## Extracted entries:
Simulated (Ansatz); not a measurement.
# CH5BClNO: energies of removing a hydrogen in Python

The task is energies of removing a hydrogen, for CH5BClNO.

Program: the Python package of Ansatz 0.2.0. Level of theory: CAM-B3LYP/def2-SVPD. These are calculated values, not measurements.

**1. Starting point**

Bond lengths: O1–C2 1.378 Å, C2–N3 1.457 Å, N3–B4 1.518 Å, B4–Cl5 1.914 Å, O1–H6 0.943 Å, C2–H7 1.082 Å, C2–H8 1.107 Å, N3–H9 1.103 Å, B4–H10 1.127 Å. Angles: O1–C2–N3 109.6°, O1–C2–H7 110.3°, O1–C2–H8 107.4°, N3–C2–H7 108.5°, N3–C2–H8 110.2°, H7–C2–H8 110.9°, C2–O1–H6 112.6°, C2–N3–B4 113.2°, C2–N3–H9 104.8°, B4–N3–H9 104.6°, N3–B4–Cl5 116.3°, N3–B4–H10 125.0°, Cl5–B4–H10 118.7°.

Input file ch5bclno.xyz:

## Work item:
Take the listing above from its first line through the line containing "Bond lengths: O1–C2", and transcribe that stretch exactly, with no other lines.

## Written response:
Simulated (Ansatz); not a measurement.
# CH5BClNO: energies of removing a hydrogen in Python

The task is energies of removing a hydrogen, for CH5BClNO.

Program: the Python package of Ansatz 0.2.0. Level of theory: CAM-B3LYP/def2-SVPD. These are calculated values, not measurements.

**1. Starting point**

Bond lengths: O1–C2 1.378 Å, C2–N3 1.457 Å, N3–B4 1.518 Å, B4–Cl5 1.914 Å, O1–H6 0.943 Å, C2–H7 1.082 Å, C2–H8 1.107 Å, N3–H9 1.103 Å, B4–H10 1.127 Å. Angles: O1–C2–N3 109.6°, O1–C2–H7 110.3°, O1–C2–H8 107.4°, N3–C2–H7 108.5°, N3–C2–H8 110.2°, H7–C2–H8 110.9°, C2–O1–H6 112.6°, C2–N3–B4 113.2°, C2–N3–H9 104.8°, B4–N3–H9 104.6°, N3–B4–Cl5 116.3°, N3–B4–H10 125.0°, Cl5–B4–H10 118.7°.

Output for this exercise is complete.